Work task
I would like you to print all the records below exactly as they are.

Data extracts
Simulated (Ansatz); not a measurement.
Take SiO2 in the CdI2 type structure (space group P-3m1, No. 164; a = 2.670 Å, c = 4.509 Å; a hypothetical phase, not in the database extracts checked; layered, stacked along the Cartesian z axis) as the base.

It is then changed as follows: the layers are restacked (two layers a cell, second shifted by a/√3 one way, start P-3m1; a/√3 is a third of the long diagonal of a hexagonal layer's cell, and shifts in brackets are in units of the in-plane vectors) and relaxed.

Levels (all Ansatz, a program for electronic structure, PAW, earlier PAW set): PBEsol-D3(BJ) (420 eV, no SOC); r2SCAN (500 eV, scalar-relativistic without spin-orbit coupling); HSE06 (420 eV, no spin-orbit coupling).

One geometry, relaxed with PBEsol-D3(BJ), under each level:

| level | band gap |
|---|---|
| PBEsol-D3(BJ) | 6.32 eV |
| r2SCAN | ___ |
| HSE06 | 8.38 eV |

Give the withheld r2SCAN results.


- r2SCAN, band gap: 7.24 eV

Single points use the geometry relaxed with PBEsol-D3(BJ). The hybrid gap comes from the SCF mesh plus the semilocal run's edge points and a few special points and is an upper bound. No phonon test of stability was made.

Exercise result
Simulated (Ansatz); not a measurement.
Take SiO2 in the CdI2 type structure (space group P-3m1, No. 164; a = 2.670 Å, c = 4.509 Å; a hypothetical phase, not in the database extracts checked; layered, stacked along the Cartesian z axis) as the base.

It is then changed as follows: the layers are restacked (two layers a cell, second shifted by a/√3 one way, start P-3m1; a/√3 is a third of the long diagonal of a hexagonal layer's cell, and shifts in brackets are in units of the in-plane vectors) and relaxed.

Levels (all Ansatz, a program for electronic structure, PAW, earlier PAW set): PBEsol-D3(BJ) (420 eV, no SOC); r2SCAN (500 eV, scalar-relativistic without spin-orbit coupling); HSE06 (420 eV, no spin-orbit coupling).

One geometry, relaxed with PBEsol-D3(BJ), under each level:

| level | band gap |
|---|---|
| PBEsol-D3(BJ) | 6.32 eV |
| r2SCAN | ___ |
| HSE06 | 8.38 eV |

Give the withheld r2SCAN results.


- r2SCAN, band gap: 7.24 eV

Single points use the geometry relaxed with PBEsol-D3(BJ). The hybrid gap comes from the SCF mesh plus the semilocal run's edge points and a few special points and is an upper bound. No phonon test of stability was made.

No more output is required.